- [DATASET ENTRIES]:
□ □ □ □

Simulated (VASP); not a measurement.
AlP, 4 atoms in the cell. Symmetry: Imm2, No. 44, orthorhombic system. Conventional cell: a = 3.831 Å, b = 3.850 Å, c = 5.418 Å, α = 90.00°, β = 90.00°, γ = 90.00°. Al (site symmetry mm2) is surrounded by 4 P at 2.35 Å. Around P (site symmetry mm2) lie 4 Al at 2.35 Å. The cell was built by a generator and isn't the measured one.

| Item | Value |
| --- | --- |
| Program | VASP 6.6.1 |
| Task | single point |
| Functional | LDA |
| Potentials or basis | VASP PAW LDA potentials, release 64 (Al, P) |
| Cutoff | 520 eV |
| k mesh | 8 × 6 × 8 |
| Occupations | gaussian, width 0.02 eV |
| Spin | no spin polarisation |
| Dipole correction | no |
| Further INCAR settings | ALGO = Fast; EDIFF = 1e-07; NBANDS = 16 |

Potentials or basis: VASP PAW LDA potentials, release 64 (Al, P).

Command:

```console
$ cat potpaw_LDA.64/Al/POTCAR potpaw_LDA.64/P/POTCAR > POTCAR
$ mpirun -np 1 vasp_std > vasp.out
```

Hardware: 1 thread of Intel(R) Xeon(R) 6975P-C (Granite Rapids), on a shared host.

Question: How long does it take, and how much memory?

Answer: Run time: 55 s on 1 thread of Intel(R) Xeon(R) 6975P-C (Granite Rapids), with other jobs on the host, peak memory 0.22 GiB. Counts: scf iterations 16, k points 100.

□ □ □ □

- [WORK ORDER]:
"Item | Value |" marks the last line to print; print everything from the first line of the data through that line, unchanged, and nothing more.

- [EXERCISE OUTPUT]:
Simulated (VASP); not a measurement.
AlP, 4 atoms in the cell. Symmetry: Imm2, No. 44, orthorhombic system. Conventional cell: a = 3.831 Å, b = 3.850 Å, c = 5.418 Å, α = 90.00°, β = 90.00°, γ = 90.00°. Al (site symmetry mm2) is surrounded by 4 P at 2.35 Å. Around P (site symmetry mm2) lie 4 Al at 2.35 Å. The cell was built by a generator and isn't the measured one.

| Item | Value |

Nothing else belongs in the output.